### ASSIGNED TASK
Reproduce the records precisely. Every line should be included.

### RECORD EXCERPTS
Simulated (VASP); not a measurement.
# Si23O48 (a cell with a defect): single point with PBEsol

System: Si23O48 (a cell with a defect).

### ANSWER AREA
Simulated (VASP); not a measurement.
# Si23O48 (a cell with a defect): single point with PBEsol

System: Si23O48 (a cell with a defect).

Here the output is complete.